• _REQUIREMENT_: Only these lines are needed: the first line of the entries below through the line with "## Step 1: Starting point", each returned exactly.

• _ENTRIES SHOWN_:
Segment Open
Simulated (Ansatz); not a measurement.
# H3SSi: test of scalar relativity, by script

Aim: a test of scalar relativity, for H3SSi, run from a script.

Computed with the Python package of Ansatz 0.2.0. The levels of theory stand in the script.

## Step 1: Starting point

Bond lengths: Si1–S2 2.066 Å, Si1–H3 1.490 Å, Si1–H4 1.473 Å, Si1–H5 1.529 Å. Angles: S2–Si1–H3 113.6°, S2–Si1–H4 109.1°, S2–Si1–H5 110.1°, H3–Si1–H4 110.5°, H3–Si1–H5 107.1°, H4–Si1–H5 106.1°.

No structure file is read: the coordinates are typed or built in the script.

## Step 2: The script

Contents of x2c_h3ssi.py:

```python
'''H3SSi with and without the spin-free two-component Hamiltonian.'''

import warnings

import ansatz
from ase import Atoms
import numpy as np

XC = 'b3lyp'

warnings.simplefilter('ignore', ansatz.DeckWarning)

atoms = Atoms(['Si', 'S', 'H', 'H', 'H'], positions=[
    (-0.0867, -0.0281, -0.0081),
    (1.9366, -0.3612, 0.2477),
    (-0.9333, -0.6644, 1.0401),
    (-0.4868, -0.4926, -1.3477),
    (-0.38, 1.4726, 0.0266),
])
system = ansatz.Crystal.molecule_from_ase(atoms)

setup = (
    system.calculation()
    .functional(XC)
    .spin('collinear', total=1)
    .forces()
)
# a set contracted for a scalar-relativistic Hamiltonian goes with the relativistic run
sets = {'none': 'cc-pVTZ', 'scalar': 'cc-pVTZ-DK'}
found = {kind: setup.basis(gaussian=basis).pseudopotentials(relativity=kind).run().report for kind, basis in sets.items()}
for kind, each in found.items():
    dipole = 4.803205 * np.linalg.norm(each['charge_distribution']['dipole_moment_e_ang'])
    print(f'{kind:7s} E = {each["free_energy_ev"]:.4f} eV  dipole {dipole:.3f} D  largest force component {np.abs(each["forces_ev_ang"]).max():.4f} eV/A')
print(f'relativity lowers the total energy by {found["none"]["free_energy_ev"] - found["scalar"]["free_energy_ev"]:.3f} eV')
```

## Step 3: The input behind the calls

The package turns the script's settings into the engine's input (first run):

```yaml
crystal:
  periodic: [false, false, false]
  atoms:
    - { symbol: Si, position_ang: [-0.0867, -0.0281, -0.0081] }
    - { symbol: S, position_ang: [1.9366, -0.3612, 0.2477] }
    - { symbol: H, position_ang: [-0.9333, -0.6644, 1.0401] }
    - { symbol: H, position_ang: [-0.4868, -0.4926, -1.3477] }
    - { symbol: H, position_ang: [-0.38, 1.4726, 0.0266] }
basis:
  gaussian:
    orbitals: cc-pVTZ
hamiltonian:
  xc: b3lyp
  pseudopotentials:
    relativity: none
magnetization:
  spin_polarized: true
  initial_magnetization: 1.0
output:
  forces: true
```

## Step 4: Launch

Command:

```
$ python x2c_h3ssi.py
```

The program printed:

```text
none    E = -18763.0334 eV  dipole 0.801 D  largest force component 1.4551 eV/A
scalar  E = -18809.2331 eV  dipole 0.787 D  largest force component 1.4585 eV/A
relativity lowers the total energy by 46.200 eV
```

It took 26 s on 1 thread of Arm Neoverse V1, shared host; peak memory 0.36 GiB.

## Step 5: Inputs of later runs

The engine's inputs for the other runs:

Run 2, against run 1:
Segment Closed

• _RESULT_:
Simulated (Ansatz); not a measurement.
# H3SSi: test of scalar relativity, by script

Aim: a test of scalar relativity, for H3SSi, run from a script.

Computed with the Python package of Ansatz 0.2.0. The levels of theory stand in the script.

## Step 1: Starting point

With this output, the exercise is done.